▶ _Exercise_
Stopping at the line that holds "atoms | 246 pm |", repeat the lines below exactly, starting from the very first and including that final line.

▶ _Data shown_
====================

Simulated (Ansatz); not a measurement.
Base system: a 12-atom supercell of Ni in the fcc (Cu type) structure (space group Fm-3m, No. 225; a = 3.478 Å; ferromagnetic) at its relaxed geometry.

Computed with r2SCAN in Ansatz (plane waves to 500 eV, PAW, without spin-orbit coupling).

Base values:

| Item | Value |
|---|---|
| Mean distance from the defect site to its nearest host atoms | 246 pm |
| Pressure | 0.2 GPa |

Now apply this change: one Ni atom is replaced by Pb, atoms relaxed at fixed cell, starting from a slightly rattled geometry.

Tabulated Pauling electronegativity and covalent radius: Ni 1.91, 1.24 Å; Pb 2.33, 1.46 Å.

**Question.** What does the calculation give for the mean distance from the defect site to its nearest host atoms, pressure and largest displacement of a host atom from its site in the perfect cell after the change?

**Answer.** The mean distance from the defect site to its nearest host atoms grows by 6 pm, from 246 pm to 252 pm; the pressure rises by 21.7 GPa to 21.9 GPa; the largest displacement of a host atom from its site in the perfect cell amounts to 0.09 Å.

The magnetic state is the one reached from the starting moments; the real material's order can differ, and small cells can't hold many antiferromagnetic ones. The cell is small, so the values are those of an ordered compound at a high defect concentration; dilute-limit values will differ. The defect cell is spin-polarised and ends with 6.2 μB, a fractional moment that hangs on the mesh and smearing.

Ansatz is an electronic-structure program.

====================

▶ _Answer section_
Simulated (Ansatz); not a measurement.
Base system: a 12-atom supercell of Ni in the fcc (Cu type) structure (space group Fm-3m, No. 225; a = 3.478 Å; ferromagnetic) at its relaxed geometry.

Computed with r2SCAN in Ansatz (plane waves to 500 eV, PAW, without spin-orbit coupling).

Base values:

| Item | Value |
|---|---|
| Mean distance from the defect site to its nearest host atoms | 246 pm |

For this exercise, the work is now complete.